*** MATERIAL PROVIDED Section Begins ***
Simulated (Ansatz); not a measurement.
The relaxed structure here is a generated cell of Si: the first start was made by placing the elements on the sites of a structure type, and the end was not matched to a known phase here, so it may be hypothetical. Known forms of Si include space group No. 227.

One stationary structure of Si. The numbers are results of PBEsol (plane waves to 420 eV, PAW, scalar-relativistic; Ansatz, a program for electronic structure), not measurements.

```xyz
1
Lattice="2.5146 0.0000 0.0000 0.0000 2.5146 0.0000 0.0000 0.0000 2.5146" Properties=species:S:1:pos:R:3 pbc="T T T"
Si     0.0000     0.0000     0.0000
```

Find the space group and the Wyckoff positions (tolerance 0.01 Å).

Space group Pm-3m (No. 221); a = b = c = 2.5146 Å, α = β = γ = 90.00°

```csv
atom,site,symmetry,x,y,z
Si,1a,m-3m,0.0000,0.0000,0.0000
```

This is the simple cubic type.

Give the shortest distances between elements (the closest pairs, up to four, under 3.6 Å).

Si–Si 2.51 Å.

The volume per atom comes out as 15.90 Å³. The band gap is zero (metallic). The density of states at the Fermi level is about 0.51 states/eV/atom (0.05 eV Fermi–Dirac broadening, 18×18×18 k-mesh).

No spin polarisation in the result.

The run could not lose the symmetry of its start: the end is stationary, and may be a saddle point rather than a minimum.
*** MATERIAL PROVIDED Section Ends ***

» **REQUIRED ACTION**
Copy out, exactly and alone, the lines of the entries above between the ones holding "Give the shortest" and "No spin polarisation in the result.", inclusive.

» **TASK OUTPUT**
Give the shortest distances between elements (the closest pairs, up to four, under 3.6 Å).

Si–Si 2.51 Å.

The volume per atom comes out as 15.90 Å³. The band gap is zero (metallic). The density of states at the Fermi level is about 0.51 states/eV/atom (0.05 eV Fermi–Dirac broadening, 18×18×18 k-mesh).

No spin polarisation in the result.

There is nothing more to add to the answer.